• _Work task_: When you reach the line with "r2SCAN (J/m²) |" in the data below, begin printing lines exactly, and stop once the line with "1.19 | -0.11 |" has been printed.

*** Opening of Information ***

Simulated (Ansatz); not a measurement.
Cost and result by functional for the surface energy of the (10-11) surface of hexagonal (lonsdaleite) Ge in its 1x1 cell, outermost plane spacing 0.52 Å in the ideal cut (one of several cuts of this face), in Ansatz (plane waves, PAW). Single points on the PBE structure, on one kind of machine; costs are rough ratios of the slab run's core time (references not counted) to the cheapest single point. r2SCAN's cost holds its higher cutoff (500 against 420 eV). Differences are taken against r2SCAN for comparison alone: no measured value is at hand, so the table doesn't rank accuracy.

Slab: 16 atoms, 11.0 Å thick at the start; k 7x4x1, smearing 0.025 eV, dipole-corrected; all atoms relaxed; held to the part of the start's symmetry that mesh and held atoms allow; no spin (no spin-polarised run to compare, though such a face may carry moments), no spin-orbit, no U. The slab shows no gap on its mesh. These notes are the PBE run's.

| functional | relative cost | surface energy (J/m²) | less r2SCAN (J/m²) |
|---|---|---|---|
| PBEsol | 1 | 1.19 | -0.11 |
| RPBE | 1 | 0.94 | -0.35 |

*** Close of Information ***

• _Response area_:
| functional | relative cost | surface energy (J/m²) | less r2SCAN (J/m²) |
|---|---|---|---|
| PBEsol | 1 | 1.19 | -0.11 |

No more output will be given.